Task item: Print out each entry below exactly, please.

Extracted data:
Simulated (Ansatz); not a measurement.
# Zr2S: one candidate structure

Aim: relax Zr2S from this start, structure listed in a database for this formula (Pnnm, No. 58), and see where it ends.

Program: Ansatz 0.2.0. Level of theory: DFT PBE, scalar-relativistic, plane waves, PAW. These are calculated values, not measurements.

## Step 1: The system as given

Answer area:
Simulated (Ansatz); not a measurement.
# Zr2S: one candidate structure

Aim: relax Zr2S from this start, structure listed in a database for this formula (Pnnm, No. 58), and see where it ends.

Program: Ansatz 0.2.0. Level of theory: DFT PBE, scalar-relativistic, plane waves, PAW. These are calculated values, not measurements.

## Step 1: The system as given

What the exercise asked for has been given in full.